Work instruction
The required output is every line from the beginning of the entries below through the line that includes "2 Hg(g) + 2", copied exactly.

____________________
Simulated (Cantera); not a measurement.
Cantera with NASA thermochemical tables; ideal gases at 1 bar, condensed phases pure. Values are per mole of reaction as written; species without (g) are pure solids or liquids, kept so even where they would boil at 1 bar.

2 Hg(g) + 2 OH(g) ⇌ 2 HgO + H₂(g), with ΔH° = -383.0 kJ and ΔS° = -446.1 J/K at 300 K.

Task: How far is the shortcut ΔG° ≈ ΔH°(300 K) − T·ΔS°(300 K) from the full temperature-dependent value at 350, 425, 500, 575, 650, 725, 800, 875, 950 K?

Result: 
____________________

Solution
Simulated (Cantera); not a measurement.
Cantera with NASA thermochemical tables; ideal gases at 1 bar, condensed phases pure. Values are per mole of reaction as written; species without (g) are pure solids or liquids, kept so even where they would boil at 1 bar.

2 Hg(g) + 2 OH(g) ⇌ 2 HgO + H₂(g), with ΔH° = -383.0 kJ and ΔS° = -446.1 J/K at 300 K.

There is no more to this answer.